* Data extract
□ □ □ □
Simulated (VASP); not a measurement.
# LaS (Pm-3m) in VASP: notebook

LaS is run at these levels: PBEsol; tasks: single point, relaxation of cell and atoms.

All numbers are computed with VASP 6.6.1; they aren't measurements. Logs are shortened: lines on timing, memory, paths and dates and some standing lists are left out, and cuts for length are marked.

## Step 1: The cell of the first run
□ □ □ □

* Work item
Print every line of the records above without a single difference.

* Exercise output
Simulated (VASP); not a measurement.
# LaS (Pm-3m) in VASP: notebook

LaS is run at these levels: PBEsol; tasks: single point, relaxation of cell and atoms.

All numbers are computed with VASP 6.6.1; they aren't measurements. Logs are shortened: lines on timing, memory, paths and dates and some standing lists are left out, and cuts for length are marked.

## Step 1: The cell of the first run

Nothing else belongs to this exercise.